◆ **Exercise**: Copy out the records so that each line matches the original.

↓↓↓
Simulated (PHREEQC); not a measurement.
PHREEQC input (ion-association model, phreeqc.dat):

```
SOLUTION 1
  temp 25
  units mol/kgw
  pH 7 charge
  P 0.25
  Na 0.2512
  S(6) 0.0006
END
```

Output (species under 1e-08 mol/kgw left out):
↑↑↑

◆ **Reply**:
Simulated (PHREEQC); not a measurement.
PHREEQC input (ion-association model, phreeqc.dat):

```
SOLUTION 1
  temp 25
  units mol/kgw
  pH 7 charge
  P 0.25
  Na 0.2512
  S(6) 0.0006
END
```

Output (species under 1e-08 mol/kgw left out):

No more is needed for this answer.